[DATA TO EXAMINE — start]

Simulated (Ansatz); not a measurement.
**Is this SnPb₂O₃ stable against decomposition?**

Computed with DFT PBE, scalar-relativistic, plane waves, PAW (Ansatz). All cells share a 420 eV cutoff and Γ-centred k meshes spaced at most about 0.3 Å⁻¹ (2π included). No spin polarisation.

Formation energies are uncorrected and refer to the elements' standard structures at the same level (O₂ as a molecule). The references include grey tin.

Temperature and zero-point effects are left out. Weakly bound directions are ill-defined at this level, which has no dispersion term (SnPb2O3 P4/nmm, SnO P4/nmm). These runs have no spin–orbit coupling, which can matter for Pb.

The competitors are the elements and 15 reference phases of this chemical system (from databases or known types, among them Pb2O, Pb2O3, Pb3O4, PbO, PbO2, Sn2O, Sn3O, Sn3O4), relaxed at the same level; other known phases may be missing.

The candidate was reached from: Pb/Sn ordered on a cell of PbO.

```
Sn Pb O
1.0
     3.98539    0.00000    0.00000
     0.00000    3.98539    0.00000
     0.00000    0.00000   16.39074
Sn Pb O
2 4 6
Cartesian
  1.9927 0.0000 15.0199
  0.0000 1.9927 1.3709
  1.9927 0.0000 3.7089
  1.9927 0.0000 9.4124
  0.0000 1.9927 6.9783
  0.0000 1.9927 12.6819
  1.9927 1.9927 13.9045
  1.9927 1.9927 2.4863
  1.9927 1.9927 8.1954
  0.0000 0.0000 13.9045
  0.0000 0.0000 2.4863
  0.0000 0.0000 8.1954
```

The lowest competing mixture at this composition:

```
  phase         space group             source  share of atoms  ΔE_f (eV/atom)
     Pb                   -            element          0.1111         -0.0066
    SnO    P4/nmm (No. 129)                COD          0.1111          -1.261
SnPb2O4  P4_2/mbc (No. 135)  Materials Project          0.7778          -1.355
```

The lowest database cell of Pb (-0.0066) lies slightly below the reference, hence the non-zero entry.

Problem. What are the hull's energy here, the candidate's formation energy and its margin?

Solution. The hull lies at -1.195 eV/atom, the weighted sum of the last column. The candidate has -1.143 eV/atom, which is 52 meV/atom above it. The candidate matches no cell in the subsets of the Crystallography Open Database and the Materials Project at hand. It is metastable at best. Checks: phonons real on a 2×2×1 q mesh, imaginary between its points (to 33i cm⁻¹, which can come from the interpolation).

[DATA TO EXAMINE — finish]

> [REQUIREMENT]:
Of all the entries above, output exactly the lines between the one holding "The competitors are" and the one holding "Problem. What are", inclusive.

> [RESULT]:
The competitors are the elements and 15 reference phases of this chemical system (from databases or known types, among them Pb2O, Pb2O3, Pb3O4, PbO, PbO2, Sn2O, Sn3O, Sn3O4), relaxed at the same level; other known phases may be missing.

The candidate was reached from: Pb/Sn ordered on a cell of PbO.

```
Sn Pb O
1.0
     3.98539    0.00000    0.00000
     0.00000    3.98539    0.00000
     0.00000    0.00000   16.39074
Sn Pb O
2 4 6
Cartesian
  1.9927 0.0000 15.0199
  0.0000 1.9927 1.3709
  1.9927 0.0000 3.7089
  1.9927 0.0000 9.4124
  0.0000 1.9927 6.9783
  0.0000 1.9927 12.6819
  1.9927 1.9927 13.9045
  1.9927 1.9927 2.4863
  1.9927 1.9927 8.1954
  0.0000 0.0000 13.9045
  0.0000 0.0000 2.4863
  0.0000 0.0000 8.1954
```

The lowest competing mixture at this composition:

```
  phase         space group             source  share of atoms  ΔE_f (eV/atom)
     Pb                   -            element          0.1111         -0.0066
    SnO    P4/nmm (No. 129)                COD          0.1111          -1.261
SnPb2O4  P4_2/mbc (No. 135)  Materials Project          0.7778          -1.355
```

The lowest database cell of Pb (-0.0066) lies slightly below the reference, hence the non-zero entry.

Problem. What are the hull's energy here, the candidate's formation energy and its margin?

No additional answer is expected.